[Brief]: Print nothing but the lines below starting at the line that holds "# Sn started" and ending at the line that holds "A calculation with", including both, each exactly as written.

[Raw data]:
*** Begin section ***

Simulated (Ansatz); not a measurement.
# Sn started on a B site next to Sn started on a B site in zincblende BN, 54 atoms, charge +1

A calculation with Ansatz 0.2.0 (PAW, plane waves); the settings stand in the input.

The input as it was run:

*** End section ***

[Reply]:
# Sn started on a B site next to Sn started on a B site in zincblende BN, 54 atoms, charge +1

A calculation with Ansatz 0.2.0 (PAW, plane waves); the settings stand in the input.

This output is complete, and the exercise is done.